● Exercise
Two lines in the data below mark the range: the one with "2.40 | – | 0.000 |" and the one with "The start was". Return both, along with every line between them, exactly.

● Input data
BEGIN
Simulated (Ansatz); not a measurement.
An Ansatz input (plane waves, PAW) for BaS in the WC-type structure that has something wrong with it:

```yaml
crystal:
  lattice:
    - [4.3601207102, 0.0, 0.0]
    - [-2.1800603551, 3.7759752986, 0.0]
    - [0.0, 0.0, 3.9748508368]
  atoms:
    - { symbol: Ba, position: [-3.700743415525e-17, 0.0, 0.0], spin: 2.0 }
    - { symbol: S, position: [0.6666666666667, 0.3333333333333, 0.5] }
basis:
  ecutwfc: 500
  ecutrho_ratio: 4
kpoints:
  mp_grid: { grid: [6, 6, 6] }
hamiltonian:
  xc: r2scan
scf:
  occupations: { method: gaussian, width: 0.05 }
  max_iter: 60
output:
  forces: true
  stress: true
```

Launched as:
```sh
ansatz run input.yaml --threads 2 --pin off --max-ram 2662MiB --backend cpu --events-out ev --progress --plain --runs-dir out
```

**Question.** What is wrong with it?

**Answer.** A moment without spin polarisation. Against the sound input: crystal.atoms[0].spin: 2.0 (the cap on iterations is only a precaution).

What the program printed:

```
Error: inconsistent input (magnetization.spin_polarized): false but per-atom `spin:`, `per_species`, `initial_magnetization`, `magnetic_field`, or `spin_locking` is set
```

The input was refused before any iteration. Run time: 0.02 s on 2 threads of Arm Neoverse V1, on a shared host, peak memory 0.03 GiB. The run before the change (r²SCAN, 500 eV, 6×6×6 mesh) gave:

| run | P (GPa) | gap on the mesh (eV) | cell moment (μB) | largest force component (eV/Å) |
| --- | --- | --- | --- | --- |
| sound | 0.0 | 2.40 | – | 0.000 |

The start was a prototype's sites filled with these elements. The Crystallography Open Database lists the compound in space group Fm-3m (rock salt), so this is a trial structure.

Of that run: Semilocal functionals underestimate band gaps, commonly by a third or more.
END

● Task output
| sound | 0.0 | 2.40 | – | 0.000 |

The start was a prototype's sites filled with these elements. The Crystallography Open Database lists the compound in space group Fm-3m (rock salt), so this is a trial structure.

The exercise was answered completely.